· · · · · · ·

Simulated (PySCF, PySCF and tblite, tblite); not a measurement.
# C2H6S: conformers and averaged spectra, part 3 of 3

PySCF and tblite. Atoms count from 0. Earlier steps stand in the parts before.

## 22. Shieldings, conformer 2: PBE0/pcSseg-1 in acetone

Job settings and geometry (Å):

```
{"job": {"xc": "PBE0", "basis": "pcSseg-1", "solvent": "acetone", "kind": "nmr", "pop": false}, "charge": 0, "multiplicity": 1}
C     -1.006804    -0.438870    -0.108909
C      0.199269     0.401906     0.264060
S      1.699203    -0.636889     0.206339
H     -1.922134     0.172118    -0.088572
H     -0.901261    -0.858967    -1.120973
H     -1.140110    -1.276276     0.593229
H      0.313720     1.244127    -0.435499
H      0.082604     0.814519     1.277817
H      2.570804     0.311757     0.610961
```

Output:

· · · · · · ·

• WORK TASK
Beginning with the first line above, could you copy every line exactly, up to and including the one with "PySCF and tblite."?

• TASK OUTPUT
Simulated (PySCF, PySCF and tblite, tblite); not a measurement.
# C2H6S: conformers and averaged spectra, part 3 of 3

PySCF and tblite. Atoms count from 0. Earlier steps stand in the parts before.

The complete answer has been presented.